*Recorded data:*
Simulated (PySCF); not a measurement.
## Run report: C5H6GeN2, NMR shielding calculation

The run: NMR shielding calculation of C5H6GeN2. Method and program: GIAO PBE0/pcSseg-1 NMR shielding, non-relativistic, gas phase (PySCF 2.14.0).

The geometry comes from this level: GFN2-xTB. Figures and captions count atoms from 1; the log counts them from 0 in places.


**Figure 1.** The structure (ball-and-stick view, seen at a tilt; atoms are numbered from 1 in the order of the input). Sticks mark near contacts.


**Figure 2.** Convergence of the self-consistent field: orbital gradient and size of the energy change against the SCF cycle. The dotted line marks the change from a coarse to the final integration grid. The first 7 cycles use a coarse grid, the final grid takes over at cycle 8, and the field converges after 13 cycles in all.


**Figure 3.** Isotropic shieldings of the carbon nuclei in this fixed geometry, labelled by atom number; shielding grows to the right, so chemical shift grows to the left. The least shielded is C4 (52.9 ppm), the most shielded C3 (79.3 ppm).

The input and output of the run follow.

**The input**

*Required action:*
I need all of the records above retyped exactly, please.

*Task response:*
Simulated (PySCF); not a measurement.
## Run report: C5H6GeN2, NMR shielding calculation

The run: NMR shielding calculation of C5H6GeN2. Method and program: GIAO PBE0/pcSseg-1 NMR shielding, non-relativistic, gas phase (PySCF 2.14.0).

The geometry comes from this level: GFN2-xTB. Figures and captions count atoms from 1; the log counts them from 0 in places.


**Figure 1.** The structure (ball-and-stick view, seen at a tilt; atoms are numbered from 1 in the order of the input). Sticks mark near contacts.


**Figure 2.** Convergence of the self-consistent field: orbital gradient and size of the energy change against the SCF cycle. The dotted line marks the change from a coarse to the final integration grid. The first 7 cycles use a coarse grid, the final grid takes over at cycle 8, and the field converges after 13 cycles in all.


**Figure 3.** Isotropic shieldings of the carbon nuclei in this fixed geometry, labelled by atom number; shielding grows to the right, so chemical shift grows to the left. The least shielded is C4 (52.9 ppm), the most shielded C3 (79.3 ppm).

The input and output of the run follow.

**The input**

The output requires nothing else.